==============================

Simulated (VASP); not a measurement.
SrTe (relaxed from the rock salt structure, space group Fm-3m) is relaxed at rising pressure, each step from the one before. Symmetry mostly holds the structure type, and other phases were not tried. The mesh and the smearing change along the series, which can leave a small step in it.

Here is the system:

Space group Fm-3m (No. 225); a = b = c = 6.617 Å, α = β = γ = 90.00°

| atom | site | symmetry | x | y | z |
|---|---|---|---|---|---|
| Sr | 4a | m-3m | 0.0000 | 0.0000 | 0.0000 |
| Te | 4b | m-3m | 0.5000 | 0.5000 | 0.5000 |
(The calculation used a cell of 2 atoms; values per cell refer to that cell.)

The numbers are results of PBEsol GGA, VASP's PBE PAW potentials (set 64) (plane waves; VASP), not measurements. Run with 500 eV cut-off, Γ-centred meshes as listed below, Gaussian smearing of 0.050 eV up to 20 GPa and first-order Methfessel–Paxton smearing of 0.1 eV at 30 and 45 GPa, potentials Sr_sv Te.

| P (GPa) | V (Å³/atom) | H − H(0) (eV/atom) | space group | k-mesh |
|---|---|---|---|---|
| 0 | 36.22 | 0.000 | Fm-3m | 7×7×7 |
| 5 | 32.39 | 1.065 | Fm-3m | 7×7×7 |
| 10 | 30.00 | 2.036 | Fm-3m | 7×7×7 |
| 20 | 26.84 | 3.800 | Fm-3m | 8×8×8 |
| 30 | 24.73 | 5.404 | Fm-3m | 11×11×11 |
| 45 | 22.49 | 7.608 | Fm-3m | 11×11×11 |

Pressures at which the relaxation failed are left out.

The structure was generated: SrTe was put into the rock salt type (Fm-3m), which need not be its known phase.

==============================

• **Work instruction**
Return the lines of the listing above exactly as they appear, starting with the first and stopping after the line that holds "Fm-3m | 8×8×8 |".

• **Written solution**
Simulated (VASP); not a measurement.
SrTe (relaxed from the rock salt structure, space group Fm-3m) is relaxed at rising pressure, each step from the one before. Symmetry mostly holds the structure type, and other phases were not tried. The mesh and the smearing change along the series, which can leave a small step in it.

Here is the system:

Space group Fm-3m (No. 225); a = b = c = 6.617 Å, α = β = γ = 90.00°

| atom | site | symmetry | x | y | z |
|---|---|---|---|---|---|
| Sr | 4a | m-3m | 0.0000 | 0.0000 | 0.0000 |
| Te | 4b | m-3m | 0.5000 | 0.5000 | 0.5000 |
(The calculation used a cell of 2 atoms; values per cell refer to that cell.)

The numbers are results of PBEsol GGA, VASP's PBE PAW potentials (set 64) (plane waves; VASP), not measurements. Run with 500 eV cut-off, Γ-centred meshes as listed below, Gaussian smearing of 0.050 eV up to 20 GPa and first-order Methfessel–Paxton smearing of 0.1 eV at 30 and 45 GPa, potentials Sr_sv Te.

| P (GPa) | V (Å³/atom) | H − H(0) (eV/atom) | space group | k-mesh |
|---|---|---|---|---|
| 0 | 36.22 | 0.000 | Fm-3m | 7×7×7 |
| 5 | 32.39 | 1.065 | Fm-3m | 7×7×7 |
| 10 | 30.00 | 2.036 | Fm-3m | 7×7×7 |
| 20 | 26.84 | 3.800 | Fm-3m | 8×8×8 |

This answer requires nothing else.